--*--

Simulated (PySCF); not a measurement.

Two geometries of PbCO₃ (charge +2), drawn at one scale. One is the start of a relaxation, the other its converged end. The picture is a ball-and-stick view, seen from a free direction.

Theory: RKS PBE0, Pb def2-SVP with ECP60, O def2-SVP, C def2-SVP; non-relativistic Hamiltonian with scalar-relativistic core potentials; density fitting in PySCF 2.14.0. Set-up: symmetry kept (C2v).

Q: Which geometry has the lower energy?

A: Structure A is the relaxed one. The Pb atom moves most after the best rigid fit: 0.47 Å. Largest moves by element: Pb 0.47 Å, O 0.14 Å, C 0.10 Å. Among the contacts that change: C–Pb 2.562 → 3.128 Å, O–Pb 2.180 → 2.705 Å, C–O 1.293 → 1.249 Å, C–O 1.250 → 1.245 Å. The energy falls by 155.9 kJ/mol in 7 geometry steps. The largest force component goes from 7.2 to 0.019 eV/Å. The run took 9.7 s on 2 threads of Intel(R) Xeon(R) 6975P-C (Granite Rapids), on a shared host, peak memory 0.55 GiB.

--*--

• [Brief]: Print out every record again, exactly and in full.

• [Exercise response]:
Simulated (PySCF); not a measurement.

Two geometries of PbCO₃ (charge +2), drawn at one scale. One is the start of a relaxation, the other its converged end. The picture is a ball-and-stick view, seen from a free direction.

Theory: RKS PBE0, Pb def2-SVP with ECP60, O def2-SVP, C def2-SVP; non-relativistic Hamiltonian with scalar-relativistic core potentials; density fitting in PySCF 2.14.0. Set-up: symmetry kept (C2v).

Q: Which geometry has the lower energy?

A: Structure A is the relaxed one. The Pb atom moves most after the best rigid fit: 0.47 Å. Largest moves by element: Pb 0.47 Å, O 0.14 Å, C 0.10 Å. Among the contacts that change: C–Pb 2.562 → 3.128 Å, O–Pb 2.180 → 2.705 Å, C–O 1.293 → 1.249 Å, C–O 1.250 → 1.245 Å. The energy falls by 155.9 kJ/mol in 7 geometry steps. The largest force component goes from 7.2 to 0.019 eV/Å. The run took 9.7 s on 2 threads of Intel(R) Xeon(R) 6975P-C (Granite Rapids), on a shared host, peak memory 0.55 GiB.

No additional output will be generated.